Quote the records below word for word, please, from the very first line through the one that contains "The cell: 61", and nothing beyond it.

• **Given records**
------------
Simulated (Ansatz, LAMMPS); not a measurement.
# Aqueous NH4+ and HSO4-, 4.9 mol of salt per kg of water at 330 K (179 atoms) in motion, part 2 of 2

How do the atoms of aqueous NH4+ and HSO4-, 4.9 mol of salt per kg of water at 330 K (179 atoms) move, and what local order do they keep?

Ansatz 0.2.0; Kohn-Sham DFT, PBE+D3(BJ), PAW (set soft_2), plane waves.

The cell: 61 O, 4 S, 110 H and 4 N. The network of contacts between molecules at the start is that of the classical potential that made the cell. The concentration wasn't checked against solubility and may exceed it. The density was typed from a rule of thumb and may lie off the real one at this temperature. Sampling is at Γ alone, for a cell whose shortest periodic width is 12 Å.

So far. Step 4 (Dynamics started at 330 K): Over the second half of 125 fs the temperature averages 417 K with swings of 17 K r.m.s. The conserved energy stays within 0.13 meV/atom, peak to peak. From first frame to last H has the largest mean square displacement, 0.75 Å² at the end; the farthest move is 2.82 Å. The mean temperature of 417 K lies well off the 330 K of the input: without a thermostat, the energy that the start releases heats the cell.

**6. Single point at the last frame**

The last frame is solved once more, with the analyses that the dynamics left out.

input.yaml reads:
------------

• **Result**
Simulated (Ansatz, LAMMPS); not a measurement.
# Aqueous NH4+ and HSO4-, 4.9 mol of salt per kg of water at 330 K (179 atoms) in motion, part 2 of 2

How do the atoms of aqueous NH4+ and HSO4-, 4.9 mol of salt per kg of water at 330 K (179 atoms) move, and what local order do they keep?

Ansatz 0.2.0; Kohn-Sham DFT, PBE+D3(BJ), PAW (set soft_2), plane waves.

The cell: 61 O, 4 S, 110 H and 4 N. The network of contacts between molecules at the start is that of the classical potential that made the cell. The concentration wasn't checked against solubility and may exceed it. The density was typed from a rule of thumb and may lie off the real one at this temperature. Sampling is at Γ alone, for a cell whose shortest periodic width is 12 Å.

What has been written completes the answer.